__Input data__:
........

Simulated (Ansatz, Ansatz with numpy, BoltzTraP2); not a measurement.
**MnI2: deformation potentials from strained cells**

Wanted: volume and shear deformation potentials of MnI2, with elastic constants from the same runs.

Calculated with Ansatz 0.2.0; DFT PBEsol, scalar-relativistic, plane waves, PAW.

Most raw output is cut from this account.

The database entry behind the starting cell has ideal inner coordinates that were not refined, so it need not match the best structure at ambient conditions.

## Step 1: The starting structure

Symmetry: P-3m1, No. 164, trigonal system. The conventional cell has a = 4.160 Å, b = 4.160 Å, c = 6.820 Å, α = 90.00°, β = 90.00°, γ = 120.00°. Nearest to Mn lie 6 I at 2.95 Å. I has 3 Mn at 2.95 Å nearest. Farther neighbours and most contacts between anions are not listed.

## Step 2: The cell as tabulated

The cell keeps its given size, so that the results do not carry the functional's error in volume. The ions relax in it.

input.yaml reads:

........

__Work item__:
Write down exactly the span of lines above from the one containing "Wanted: volume and" to the one containing "## Step 1: The starting structure", both ends included.

__Your solution__:
Wanted: volume and shear deformation potentials of MnI2, with elastic constants from the same runs.

Calculated with Ansatz 0.2.0; DFT PBEsol, scalar-relativistic, plane waves, PAW.

Most raw output is cut from this account.

The database entry behind the starting cell has ideal inner coordinates that were not refined, so it need not match the best structure at ambient conditions.

## Step 1: The starting structure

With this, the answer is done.